========
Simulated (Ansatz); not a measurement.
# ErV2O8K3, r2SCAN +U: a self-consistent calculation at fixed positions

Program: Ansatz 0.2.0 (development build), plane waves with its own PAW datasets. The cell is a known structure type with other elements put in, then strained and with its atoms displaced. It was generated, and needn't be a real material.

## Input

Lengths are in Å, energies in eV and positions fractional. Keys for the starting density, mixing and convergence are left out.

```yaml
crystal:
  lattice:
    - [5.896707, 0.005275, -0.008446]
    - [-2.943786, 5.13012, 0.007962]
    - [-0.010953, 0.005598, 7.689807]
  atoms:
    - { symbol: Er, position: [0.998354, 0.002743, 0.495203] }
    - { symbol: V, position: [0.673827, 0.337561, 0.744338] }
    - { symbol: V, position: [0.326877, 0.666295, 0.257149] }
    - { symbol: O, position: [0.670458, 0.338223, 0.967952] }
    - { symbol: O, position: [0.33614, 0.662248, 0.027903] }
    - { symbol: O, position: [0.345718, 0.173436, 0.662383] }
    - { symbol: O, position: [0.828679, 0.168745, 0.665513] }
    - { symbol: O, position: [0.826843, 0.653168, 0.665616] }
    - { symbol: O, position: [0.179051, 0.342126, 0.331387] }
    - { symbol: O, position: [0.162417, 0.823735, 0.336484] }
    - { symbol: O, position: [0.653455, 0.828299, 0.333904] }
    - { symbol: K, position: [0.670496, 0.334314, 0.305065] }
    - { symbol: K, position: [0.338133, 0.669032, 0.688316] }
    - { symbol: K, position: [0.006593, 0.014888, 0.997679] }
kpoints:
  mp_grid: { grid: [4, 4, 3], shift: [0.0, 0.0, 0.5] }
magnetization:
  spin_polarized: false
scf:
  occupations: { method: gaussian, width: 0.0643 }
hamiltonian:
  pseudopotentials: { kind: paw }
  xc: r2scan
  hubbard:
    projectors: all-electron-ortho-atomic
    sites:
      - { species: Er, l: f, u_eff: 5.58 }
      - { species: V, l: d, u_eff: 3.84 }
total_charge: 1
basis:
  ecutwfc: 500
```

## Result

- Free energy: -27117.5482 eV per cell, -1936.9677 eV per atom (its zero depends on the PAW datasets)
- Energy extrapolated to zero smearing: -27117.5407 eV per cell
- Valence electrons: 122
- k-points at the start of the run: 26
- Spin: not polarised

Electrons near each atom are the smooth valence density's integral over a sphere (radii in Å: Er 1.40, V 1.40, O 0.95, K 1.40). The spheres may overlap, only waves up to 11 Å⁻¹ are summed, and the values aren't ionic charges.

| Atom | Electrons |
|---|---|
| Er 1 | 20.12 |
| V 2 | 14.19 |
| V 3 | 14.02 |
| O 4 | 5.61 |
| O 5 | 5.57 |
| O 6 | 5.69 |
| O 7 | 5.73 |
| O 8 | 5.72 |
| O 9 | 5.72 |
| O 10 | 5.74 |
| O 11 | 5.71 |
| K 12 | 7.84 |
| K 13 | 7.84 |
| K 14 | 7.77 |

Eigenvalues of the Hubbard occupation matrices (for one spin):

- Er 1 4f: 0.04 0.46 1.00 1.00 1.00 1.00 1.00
========

• [Task item]
Retype, exactly and in full, the listing from its first line to the one holding "# ErV2O8K3, r2SCAN", both included.

• [Exercise answer]
Simulated (Ansatz); not a measurement.
# ErV2O8K3, r2SCAN +U: a self-consistent calculation at fixed positions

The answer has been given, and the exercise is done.